◆ REQUIRED ACTION
Provide an exact copy of the lines from the beginning of the records through the line that includes "a negative one?**", and of no others.

- - -

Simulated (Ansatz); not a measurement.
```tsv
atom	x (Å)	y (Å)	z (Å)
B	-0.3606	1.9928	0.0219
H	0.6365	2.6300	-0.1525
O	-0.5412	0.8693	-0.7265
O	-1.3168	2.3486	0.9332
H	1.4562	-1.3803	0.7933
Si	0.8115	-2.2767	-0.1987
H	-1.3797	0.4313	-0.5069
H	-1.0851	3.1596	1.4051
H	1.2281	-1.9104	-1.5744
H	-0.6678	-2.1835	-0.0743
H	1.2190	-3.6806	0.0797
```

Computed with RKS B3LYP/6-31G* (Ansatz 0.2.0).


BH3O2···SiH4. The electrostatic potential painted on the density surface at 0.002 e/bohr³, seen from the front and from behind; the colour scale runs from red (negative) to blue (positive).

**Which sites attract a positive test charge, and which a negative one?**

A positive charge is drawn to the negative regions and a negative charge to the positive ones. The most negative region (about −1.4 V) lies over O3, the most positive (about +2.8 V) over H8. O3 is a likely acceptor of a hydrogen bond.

- - -

◆ WRITTEN REPLY
Simulated (Ansatz); not a measurement.
```tsv
atom	x (Å)	y (Å)	z (Å)
B	-0.3606	1.9928	0.0219
H	0.6365	2.6300	-0.1525
O	-0.5412	0.8693	-0.7265
O	-1.3168	2.3486	0.9332
H	1.4562	-1.3803	0.7933
Si	0.8115	-2.2767	-0.1987
H	-1.3797	0.4313	-0.5069
H	-1.0851	3.1596	1.4051
H	1.2281	-1.9104	-1.5744
H	-0.6678	-2.1835	-0.0743
H	1.2190	-3.6806	0.0797
```

Computed with RKS B3LYP/6-31G* (Ansatz 0.2.0).


BH3O2···SiH4. The electrostatic potential painted on the density surface at 0.002 e/bohr³, seen from the front and from behind; the colour scale runs from red (negative) to blue (positive).

**Which sites attract a positive test charge, and which a negative one?**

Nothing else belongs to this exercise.